BEGIN Given entries

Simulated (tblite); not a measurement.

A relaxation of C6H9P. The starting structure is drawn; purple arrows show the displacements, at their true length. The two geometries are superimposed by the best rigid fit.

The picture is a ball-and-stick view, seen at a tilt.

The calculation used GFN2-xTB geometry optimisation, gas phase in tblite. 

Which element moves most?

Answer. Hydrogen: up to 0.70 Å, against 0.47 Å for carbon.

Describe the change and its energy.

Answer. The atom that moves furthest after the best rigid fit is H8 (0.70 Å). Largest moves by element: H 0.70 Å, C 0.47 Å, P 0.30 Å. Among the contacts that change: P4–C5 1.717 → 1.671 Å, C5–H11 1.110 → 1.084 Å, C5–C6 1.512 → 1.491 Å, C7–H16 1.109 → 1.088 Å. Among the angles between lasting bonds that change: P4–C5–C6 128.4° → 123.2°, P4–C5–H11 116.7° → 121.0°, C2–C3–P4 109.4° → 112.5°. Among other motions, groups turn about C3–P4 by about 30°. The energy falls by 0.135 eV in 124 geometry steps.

END Given entries

Activity: In exact wording, restate the lines of the data above from the first through the one holding "Describe the change and its energy.", and stop after that line.

Your solution:
Simulated (tblite); not a measurement.

A relaxation of C6H9P. The starting structure is drawn; purple arrows show the displacements, at their true length. The two geometries are superimposed by the best rigid fit.

The picture is a ball-and-stick view, seen at a tilt.

The calculation used GFN2-xTB geometry optimisation, gas phase in tblite. 

Which element moves most?

Answer. Hydrogen: up to 0.70 Å, against 0.47 Å for carbon.

Describe the change and its energy.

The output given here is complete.